**BRIEF**
For the listing below, print exactly the lines from the line with "Aim: the quasiparticle" to the line with "### Step 1. The starting structure", both included, and nothing beyond them.

**SUPPLIED MATERIAL**
——

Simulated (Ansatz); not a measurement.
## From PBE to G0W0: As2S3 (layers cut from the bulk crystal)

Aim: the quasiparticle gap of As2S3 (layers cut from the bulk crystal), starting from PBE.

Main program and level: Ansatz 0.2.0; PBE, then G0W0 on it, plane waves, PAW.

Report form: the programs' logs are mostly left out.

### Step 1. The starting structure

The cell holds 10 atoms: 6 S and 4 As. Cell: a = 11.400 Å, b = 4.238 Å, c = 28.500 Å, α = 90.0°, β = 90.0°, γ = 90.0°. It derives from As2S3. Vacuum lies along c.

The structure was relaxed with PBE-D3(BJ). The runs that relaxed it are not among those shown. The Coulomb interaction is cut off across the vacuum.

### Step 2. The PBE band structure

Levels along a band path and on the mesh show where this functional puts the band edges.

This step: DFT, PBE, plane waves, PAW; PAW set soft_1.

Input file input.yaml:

——

**EXERCISE SOLUTION**
Aim: the quasiparticle gap of As2S3 (layers cut from the bulk crystal), starting from PBE.

Main program and level: Ansatz 0.2.0; PBE, then G0W0 on it, plane waves, PAW.

Report form: the programs' logs are mostly left out.

### Step 1. The starting structure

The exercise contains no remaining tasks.